- [Assignment]: Type out every line below exactly as it reads.

- [Given records]:
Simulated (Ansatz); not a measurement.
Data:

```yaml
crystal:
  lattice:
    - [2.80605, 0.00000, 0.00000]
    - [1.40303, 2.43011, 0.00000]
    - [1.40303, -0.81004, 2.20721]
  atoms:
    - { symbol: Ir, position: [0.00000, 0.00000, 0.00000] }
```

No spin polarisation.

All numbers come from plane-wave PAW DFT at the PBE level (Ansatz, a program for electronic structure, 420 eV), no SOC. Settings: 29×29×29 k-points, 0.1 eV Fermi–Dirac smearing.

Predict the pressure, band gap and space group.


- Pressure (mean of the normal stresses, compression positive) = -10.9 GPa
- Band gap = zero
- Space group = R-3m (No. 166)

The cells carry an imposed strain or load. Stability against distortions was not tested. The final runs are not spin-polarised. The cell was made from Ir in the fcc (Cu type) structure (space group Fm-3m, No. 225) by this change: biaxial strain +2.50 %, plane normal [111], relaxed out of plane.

- [Written response]:
Simulated (Ansatz); not a measurement.
Data:

```yaml
crystal:
  lattice:
    - [2.80605, 0.00000, 0.00000]
    - [1.40303, 2.43011, 0.00000]
    - [1.40303, -0.81004, 2.20721]
  atoms:
    - { symbol: Ir, position: [0.00000, 0.00000, 0.00000] }
```

No spin polarisation.

All numbers come from plane-wave PAW DFT at the PBE level (Ansatz, a program for electronic structure, 420 eV), no SOC. Settings: 29×29×29 k-points, 0.1 eV Fermi–Dirac smearing.

Predict the pressure, band gap and space group.


- Pressure (mean of the normal stresses, compression positive) = -10.9 GPa
- Band gap = zero
- Space group = R-3m (No. 166)

The cells carry an imposed strain or load. Stability against distortions was not tested. The final runs are not spin-polarised. The cell was made from Ir in the fcc (Cu type) structure (space group Fm-3m, No. 225) by this change: biaxial strain +2.50 %, plane normal [111], relaxed out of plane.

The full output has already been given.